☆ ☆ ☆

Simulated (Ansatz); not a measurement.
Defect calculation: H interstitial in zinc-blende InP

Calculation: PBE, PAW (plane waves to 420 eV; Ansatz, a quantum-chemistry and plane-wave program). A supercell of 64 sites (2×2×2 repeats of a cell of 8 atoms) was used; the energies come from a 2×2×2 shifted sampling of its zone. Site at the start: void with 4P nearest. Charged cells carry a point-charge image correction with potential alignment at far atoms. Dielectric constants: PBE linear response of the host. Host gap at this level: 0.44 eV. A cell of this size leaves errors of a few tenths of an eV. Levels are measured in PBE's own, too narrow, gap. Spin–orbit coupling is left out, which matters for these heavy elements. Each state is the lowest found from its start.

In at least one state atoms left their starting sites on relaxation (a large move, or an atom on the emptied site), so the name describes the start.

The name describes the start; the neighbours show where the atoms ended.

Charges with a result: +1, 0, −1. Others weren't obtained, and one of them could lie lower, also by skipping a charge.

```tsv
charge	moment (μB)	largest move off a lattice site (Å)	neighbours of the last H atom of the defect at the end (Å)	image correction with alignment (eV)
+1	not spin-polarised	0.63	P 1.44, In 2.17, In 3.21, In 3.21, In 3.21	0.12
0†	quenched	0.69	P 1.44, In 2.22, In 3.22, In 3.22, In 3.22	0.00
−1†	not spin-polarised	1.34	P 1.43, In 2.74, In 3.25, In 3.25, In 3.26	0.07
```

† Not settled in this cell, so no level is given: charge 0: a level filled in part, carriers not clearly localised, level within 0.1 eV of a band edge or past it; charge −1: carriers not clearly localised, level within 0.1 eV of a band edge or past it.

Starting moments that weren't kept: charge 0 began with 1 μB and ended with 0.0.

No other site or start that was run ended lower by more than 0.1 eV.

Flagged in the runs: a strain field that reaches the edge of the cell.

☆ ☆ ☆

■ **Work order**
Within the material above, output exactly the lines from the one with "Starting moments that" through the one with "No other site", end lines included, and nothing besides.

■ **Answer section**
Starting moments that weren't kept: charge 0 began with 1 μB and ended with 0.0.

No other site or start that was run ended lower by more than 0.1 eV.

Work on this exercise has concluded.